Required action. The answer must be the full listing, retyped exactly.

##### Given data

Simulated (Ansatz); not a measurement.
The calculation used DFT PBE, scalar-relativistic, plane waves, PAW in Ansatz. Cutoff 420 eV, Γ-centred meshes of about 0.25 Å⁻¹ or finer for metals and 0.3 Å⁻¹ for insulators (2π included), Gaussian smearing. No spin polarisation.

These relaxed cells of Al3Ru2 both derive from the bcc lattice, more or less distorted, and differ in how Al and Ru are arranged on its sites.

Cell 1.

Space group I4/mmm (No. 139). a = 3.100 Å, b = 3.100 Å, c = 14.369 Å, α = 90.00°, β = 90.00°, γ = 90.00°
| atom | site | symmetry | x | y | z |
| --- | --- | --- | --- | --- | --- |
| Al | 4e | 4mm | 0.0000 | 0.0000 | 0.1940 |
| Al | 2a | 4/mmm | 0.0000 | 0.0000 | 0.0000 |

##########

Exercise answer.
Simulated (Ansatz); not a measurement.
The calculation used DFT PBE, scalar-relativistic, plane waves, PAW in Ansatz. Cutoff 420 eV, Γ-centred meshes of about 0.25 Å⁻¹ or finer for metals and 0.3 Å⁻¹ for insulators (2π included), Gaussian smearing. No spin polarisation.

These relaxed cells of Al3Ru2 both derive from the bcc lattice, more or less distorted, and differ in how Al and Ru are arranged on its sites.

Cell 1.

Space group I4/mmm (No. 139). a = 3.100 Å, b = 3.100 Å, c = 14.369 Å, α = 90.00°, β = 90.00°, γ = 90.00°
| atom | site | symmetry | x | y | z |
| --- | --- | --- | --- | --- | --- |
| Al | 4e | 4mm | 0.0000 | 0.0000 | 0.1940 |
| Al | 2a | 4/mmm | 0.0000 | 0.0000 | 0.0000 |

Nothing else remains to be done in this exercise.